====== INFORMATION
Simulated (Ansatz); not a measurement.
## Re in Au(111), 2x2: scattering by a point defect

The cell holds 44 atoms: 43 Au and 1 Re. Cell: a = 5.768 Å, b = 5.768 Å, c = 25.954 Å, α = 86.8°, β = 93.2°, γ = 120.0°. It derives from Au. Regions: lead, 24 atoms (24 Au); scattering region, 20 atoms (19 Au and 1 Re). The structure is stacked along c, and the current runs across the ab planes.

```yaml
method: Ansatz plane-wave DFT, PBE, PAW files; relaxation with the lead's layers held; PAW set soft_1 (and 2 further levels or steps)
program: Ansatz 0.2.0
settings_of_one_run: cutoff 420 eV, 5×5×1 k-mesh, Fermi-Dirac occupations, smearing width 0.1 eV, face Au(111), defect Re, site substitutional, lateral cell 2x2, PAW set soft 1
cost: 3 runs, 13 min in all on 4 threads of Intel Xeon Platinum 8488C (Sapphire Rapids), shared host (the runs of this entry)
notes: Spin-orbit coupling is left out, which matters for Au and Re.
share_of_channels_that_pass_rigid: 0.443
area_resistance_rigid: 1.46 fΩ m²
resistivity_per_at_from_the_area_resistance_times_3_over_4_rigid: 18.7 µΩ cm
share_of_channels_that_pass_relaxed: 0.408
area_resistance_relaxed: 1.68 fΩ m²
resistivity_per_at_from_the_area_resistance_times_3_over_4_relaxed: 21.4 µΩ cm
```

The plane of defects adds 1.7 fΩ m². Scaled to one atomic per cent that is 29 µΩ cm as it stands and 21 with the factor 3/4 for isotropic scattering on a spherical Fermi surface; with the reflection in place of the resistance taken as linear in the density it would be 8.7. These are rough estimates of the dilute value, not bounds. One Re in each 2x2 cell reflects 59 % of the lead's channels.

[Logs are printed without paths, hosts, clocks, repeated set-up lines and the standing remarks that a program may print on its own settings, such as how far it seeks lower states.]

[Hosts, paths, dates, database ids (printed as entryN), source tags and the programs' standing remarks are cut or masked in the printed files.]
============

--- WORK TASK ---
All that is wanted is the run of lines from the start of the data through the line containing "The plane of", copied word for word.

--- SOLUTION ---
Simulated (Ansatz); not a measurement.
## Re in Au(111), 2x2: scattering by a point defect

The cell holds 44 atoms: 43 Au and 1 Re. Cell: a = 5.768 Å, b = 5.768 Å, c = 25.954 Å, α = 86.8°, β = 93.2°, γ = 120.0°. It derives from Au. Regions: lead, 24 atoms (24 Au); scattering region, 20 atoms (19 Au and 1 Re). The structure is stacked along c, and the current runs across the ab planes.

```yaml
method: Ansatz plane-wave DFT, PBE, PAW files; relaxation with the lead's layers held; PAW set soft_1 (and 2 further levels or steps)
program: Ansatz 0.2.0
settings_of_one_run: cutoff 420 eV, 5×5×1 k-mesh, Fermi-Dirac occupations, smearing width 0.1 eV, face Au(111), defect Re, site substitutional, lateral cell 2x2, PAW set soft 1
cost: 3 runs, 13 min in all on 4 threads of Intel Xeon Platinum 8488C (Sapphire Rapids), shared host (the runs of this entry)
notes: Spin-orbit coupling is left out, which matters for Au and Re.
share_of_channels_that_pass_rigid: 0.443
area_resistance_rigid: 1.46 fΩ m²
resistivity_per_at_from_the_area_resistance_times_3_over_4_rigid: 18.7 µΩ cm
share_of_channels_that_pass_relaxed: 0.408
area_resistance_relaxed: 1.68 fΩ m²
resistivity_per_at_from_the_area_resistance_times_3_over_4_relaxed: 21.4 µΩ cm
```

The plane of defects adds 1.7 fΩ m². Scaled to one atomic per cent that is 29 µΩ cm as it stands and 21 with the factor 3/4 for isotropic scattering on a spherical Fermi surface; with the reflection in place of the resistance taken as linear in the density it would be 8.7. These are rough estimates of the dilute value, not bounds. One Re in each 2x2 cell reflects 59 % of the lead's channels.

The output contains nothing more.